Extracted material Start Marker
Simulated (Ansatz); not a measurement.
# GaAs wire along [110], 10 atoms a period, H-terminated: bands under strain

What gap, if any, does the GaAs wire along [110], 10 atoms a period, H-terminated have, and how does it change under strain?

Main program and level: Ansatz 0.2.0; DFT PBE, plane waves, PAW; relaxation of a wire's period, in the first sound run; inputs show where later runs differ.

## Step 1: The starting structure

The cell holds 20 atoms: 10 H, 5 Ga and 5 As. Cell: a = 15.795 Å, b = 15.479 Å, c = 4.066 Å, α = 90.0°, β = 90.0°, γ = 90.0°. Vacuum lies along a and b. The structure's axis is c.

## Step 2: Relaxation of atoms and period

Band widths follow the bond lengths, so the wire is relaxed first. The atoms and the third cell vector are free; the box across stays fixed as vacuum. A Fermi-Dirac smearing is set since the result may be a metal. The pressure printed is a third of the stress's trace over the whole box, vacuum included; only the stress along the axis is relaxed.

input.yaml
Extracted material End Marker

● Work task
Above are the records; please copy exactly their first line and each line after it through the line containing "What gap, if", and no line after that.

● Exercise solution
Simulated (Ansatz); not a measurement.
# GaAs wire along [110], 10 atoms a period, H-terminated: bands under strain

What gap, if any, does the GaAs wire along [110], 10 atoms a period, H-terminated have, and how does it change under strain?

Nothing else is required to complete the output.